**** GIVEN DATA

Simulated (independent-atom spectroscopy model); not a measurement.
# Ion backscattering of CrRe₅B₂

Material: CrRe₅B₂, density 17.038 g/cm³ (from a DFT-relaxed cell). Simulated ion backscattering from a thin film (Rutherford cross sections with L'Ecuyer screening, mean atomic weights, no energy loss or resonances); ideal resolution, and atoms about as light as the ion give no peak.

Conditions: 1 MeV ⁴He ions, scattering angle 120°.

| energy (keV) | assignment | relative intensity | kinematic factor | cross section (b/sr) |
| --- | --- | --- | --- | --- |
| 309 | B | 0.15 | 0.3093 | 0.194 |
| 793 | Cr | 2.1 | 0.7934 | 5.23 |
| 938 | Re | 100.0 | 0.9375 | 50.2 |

********

Write out exactly the lines from the beginning of the material above through the line with "0.7934 | 5.23 |", including both and omitting all others.

● ANSWER SPACE:
Simulated (independent-atom spectroscopy model); not a measurement.
# Ion backscattering of CrRe₅B₂

Material: CrRe₅B₂, density 17.038 g/cm³ (from a DFT-relaxed cell). Simulated ion backscattering from a thin film (Rutherford cross sections with L'Ecuyer screening, mean atomic weights, no energy loss or resonances); ideal resolution, and atoms about as light as the ion give no peak.

Conditions: 1 MeV ⁴He ions, scattering angle 120°.

| energy (keV) | assignment | relative intensity | kinematic factor | cross section (b/sr) |
| --- | --- | --- | --- | --- |
| 309 | B | 0.15 | 0.3093 | 0.194 |
| 793 | Cr | 2.1 | 0.7934 | 5.23 |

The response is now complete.